═════ EXCERPTED DATA

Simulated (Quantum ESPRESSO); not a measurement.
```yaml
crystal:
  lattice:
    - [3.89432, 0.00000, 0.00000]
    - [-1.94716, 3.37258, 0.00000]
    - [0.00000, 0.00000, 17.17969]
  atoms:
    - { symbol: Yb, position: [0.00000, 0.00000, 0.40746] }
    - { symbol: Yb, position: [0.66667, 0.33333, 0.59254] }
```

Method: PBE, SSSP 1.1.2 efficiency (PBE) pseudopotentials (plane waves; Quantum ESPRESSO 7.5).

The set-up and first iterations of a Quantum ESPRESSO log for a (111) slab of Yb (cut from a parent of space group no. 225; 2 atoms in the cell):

══════════

ACTIVITY
From the top of the material above, please transcribe each line exactly. Include the line with "Method: PBE, SSSP" and end there.

SOLUTION
Simulated (Quantum ESPRESSO); not a measurement.
```yaml
crystal:
  lattice:
    - [3.89432, 0.00000, 0.00000]
    - [-1.94716, 3.37258, 0.00000]
    - [0.00000, 0.00000, 17.17969]
  atoms:
    - { symbol: Yb, position: [0.00000, 0.00000, 0.40746] }
    - { symbol: Yb, position: [0.66667, 0.33333, 0.59254] }
```

Method: PBE, SSSP 1.1.2 efficiency (PBE) pseudopotentials (plane waves; Quantum ESPRESSO 7.5).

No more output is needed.